Brief → Retype all the records with nothing changed.

======== Extracted entries ========

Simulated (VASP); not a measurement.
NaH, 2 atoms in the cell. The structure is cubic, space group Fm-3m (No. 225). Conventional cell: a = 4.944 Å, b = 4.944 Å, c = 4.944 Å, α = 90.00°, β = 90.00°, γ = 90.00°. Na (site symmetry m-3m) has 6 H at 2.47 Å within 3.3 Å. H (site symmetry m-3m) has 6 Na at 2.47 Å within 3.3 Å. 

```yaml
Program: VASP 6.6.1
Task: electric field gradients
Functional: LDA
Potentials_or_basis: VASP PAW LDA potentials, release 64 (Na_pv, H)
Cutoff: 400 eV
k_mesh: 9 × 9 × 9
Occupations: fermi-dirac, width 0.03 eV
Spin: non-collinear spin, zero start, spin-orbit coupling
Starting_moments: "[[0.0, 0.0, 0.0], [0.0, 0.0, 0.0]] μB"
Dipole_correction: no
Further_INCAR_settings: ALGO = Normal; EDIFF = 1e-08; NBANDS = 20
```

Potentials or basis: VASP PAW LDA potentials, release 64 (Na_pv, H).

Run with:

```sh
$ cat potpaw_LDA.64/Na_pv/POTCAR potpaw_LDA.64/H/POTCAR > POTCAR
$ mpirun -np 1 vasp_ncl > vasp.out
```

========

Expected answer →
Simulated (VASP); not a measurement.
NaH, 2 atoms in the cell. The structure is cubic, space group Fm-3m (No. 225). Conventional cell: a = 4.944 Å, b = 4.944 Å, c = 4.944 Å, α = 90.00°, β = 90.00°, γ = 90.00°. Na (site symmetry m-3m) has 6 H at 2.47 Å within 3.3 Å. H (site symmetry m-3m) has 6 Na at 2.47 Å within 3.3 Å. 

```yaml
Program: VASP 6.6.1
Task: electric field gradients
Functional: LDA
Potentials_or_basis: VASP PAW LDA potentials, release 64 (Na_pv, H)
Cutoff: 400 eV
k_mesh: 9 × 9 × 9
Occupations: fermi-dirac, width 0.03 eV
Spin: non-collinear spin, zero start, spin-orbit coupling
Starting_moments: "[[0.0, 0.0, 0.0], [0.0, 0.0, 0.0]] μB"
Dipole_correction: no
Further_INCAR_settings: ALGO = Normal; EDIFF = 1e-08; NBANDS = 20
```

Potentials or basis: VASP PAW LDA potentials, release 64 (Na_pv, H).

Run with:

```sh
$ cat potpaw_LDA.64/Na_pv/POTCAR potpaw_LDA.64/H/POTCAR > POTCAR
$ mpirun -np 1 vasp_ncl > vasp.out
```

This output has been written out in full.